**Stored data**:
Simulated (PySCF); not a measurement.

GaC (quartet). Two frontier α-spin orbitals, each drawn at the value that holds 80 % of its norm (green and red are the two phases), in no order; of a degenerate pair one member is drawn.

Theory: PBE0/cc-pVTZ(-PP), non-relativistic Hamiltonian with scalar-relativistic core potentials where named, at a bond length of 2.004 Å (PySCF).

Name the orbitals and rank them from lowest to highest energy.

**Assigned task**: Only an exact copy of the entries above will do.

**Problem solution**:
Simulated (PySCF); not a measurement.

GaC (quartet). Two frontier α-spin orbitals, each drawn at the value that holds 80 % of its norm (green and red are the two phases), in no order; of a degenerate pair one member is drawn.

Theory: PBE0/cc-pVTZ(-PP), non-relativistic Hamiltonian with scalar-relativistic core potentials where named, at a bond length of 2.004 Å (PySCF).

Name the orbitals and rank them from lowest to highest energy.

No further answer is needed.